[Start of Attachment]

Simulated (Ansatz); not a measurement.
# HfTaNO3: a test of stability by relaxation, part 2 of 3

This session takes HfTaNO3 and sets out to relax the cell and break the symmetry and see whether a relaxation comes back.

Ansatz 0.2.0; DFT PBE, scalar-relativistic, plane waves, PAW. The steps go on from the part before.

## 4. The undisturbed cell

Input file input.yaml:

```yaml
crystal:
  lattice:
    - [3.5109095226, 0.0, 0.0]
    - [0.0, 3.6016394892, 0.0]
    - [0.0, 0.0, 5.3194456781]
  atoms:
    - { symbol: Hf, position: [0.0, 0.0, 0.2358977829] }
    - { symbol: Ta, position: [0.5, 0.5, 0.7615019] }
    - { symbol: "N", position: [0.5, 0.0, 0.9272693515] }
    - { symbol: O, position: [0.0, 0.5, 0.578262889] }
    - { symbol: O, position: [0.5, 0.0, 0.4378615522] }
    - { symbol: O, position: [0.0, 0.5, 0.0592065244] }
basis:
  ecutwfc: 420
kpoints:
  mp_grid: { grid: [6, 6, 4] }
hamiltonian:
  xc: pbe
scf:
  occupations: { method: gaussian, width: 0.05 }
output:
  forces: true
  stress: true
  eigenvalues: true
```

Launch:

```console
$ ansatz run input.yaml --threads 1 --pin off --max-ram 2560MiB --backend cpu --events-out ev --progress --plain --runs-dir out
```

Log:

[End of Attachment]

* _TASK ITEM_
Above are the records; please copy exactly their first line and each line after it through the line containing "## 4. The undisturbed cell", and no line after that.

* _EXERCISE OUTPUT_
Simulated (Ansatz); not a measurement.
# HfTaNO3: a test of stability by relaxation, part 2 of 3

This session takes HfTaNO3 and sets out to relax the cell and break the symmetry and see whether a relaxation comes back.

Ansatz 0.2.0; DFT PBE, scalar-relativistic, plane waves, PAW. The steps go on from the part before.

## 4. The undisturbed cell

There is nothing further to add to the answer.